Given records:

○ ○ ○

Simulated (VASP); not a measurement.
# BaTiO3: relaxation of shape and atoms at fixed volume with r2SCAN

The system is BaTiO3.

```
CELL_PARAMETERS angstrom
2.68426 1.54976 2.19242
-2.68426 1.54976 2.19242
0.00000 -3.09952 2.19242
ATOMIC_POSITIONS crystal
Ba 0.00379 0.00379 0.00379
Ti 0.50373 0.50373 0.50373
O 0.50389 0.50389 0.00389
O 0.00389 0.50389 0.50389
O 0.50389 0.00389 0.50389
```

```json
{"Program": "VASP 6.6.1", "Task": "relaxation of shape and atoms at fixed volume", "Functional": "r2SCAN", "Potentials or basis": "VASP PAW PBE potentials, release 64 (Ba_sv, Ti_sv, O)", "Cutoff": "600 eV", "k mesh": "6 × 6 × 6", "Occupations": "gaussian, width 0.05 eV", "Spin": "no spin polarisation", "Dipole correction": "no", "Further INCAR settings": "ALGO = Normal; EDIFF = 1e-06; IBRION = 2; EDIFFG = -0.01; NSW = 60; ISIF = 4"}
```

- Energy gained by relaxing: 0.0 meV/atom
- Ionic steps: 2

○ ○ ○

Action item: Transcribe the material above in full, keeping every word.

Written answer:
Simulated (VASP); not a measurement.
# BaTiO3: relaxation of shape and atoms at fixed volume with r2SCAN

The system is BaTiO3.

```
CELL_PARAMETERS angstrom
2.68426 1.54976 2.19242
-2.68426 1.54976 2.19242
0.00000 -3.09952 2.19242
ATOMIC_POSITIONS crystal
Ba 0.00379 0.00379 0.00379
Ti 0.50373 0.50373 0.50373
O 0.50389 0.50389 0.00389
O 0.00389 0.50389 0.50389
O 0.50389 0.00389 0.50389
```

```json
{"Program": "VASP 6.6.1", "Task": "relaxation of shape and atoms at fixed volume", "Functional": "r2SCAN", "Potentials or basis": "VASP PAW PBE potentials, release 64 (Ba_sv, Ti_sv, O)", "Cutoff": "600 eV", "k mesh": "6 × 6 × 6", "Occupations": "gaussian, width 0.05 eV", "Spin": "no spin polarisation", "Dipole correction": "no", "Further INCAR settings": "ALGO = Normal; EDIFF = 1e-06; IBRION = 2; EDIFFG = -0.01; NSW = 60; ISIF = 4"}
```

- Energy gained by relaxing: 0.0 meV/atom
- Ionic steps: 2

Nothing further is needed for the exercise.